_SUPPLIED RECORDS_
--- --- ---

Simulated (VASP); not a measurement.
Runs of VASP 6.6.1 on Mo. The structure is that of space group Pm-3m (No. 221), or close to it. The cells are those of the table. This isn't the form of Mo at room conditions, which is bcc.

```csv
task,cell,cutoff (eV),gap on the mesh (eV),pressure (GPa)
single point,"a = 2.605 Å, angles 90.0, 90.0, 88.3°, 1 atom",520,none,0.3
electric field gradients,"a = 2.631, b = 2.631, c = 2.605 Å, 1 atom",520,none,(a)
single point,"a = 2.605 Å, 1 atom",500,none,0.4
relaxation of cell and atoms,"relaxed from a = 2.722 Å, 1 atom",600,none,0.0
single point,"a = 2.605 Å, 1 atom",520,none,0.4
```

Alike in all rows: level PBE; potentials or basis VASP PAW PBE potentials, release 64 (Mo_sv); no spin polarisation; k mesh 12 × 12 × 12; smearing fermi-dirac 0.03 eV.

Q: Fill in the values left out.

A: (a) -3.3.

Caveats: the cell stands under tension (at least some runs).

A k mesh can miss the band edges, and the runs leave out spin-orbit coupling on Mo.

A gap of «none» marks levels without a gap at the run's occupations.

--- --- ---

_ASSIGNMENT_
Take the first line of the material above as the start and the line that contains "Caveats: the cell" as the end. Output only that span, every line exactly as it stands.

_WRITTEN SOLUTION_
Simulated (VASP); not a measurement.
Runs of VASP 6.6.1 on Mo. The structure is that of space group Pm-3m (No. 221), or close to it. The cells are those of the table. This isn't the form of Mo at room conditions, which is bcc.

```csv
task,cell,cutoff (eV),gap on the mesh (eV),pressure (GPa)
single point,"a = 2.605 Å, angles 90.0, 90.0, 88.3°, 1 atom",520,none,0.3
electric field gradients,"a = 2.631, b = 2.631, c = 2.605 Å, 1 atom",520,none,(a)
single point,"a = 2.605 Å, 1 atom",500,none,0.4
relaxation of cell and atoms,"relaxed from a = 2.722 Å, 1 atom",600,none,0.0
single point,"a = 2.605 Å, 1 atom",520,none,0.4
```

Alike in all rows: level PBE; potentials or basis VASP PAW PBE potentials, release 64 (Mo_sv); no spin polarisation; k mesh 12 × 12 × 12; smearing fermi-dirac 0.03 eV.

Q: Fill in the values left out.

A: (a) -3.3.

Caveats: the cell stands under tension (at least some runs).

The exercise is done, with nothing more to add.